+---+

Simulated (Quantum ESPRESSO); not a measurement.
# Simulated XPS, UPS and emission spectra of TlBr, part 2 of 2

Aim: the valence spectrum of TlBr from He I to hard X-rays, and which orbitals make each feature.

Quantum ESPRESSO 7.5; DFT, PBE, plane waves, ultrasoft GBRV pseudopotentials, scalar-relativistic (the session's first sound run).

+---+

▸ **Work instruction**: Every line in the material must be retyped exactly, with none omitted.

▸ **Solution**:
Simulated (Quantum ESPRESSO); not a measurement.
# Simulated XPS, UPS and emission spectra of TlBr, part 2 of 2

Aim: the valence spectrum of TlBr from He I to hard X-rays, and which orbitals make each feature.

Quantum ESPRESSO 7.5; DFT, PBE, plane waves, ultrasoft GBRV pseudopotentials, scalar-relativistic (the session's first sound run).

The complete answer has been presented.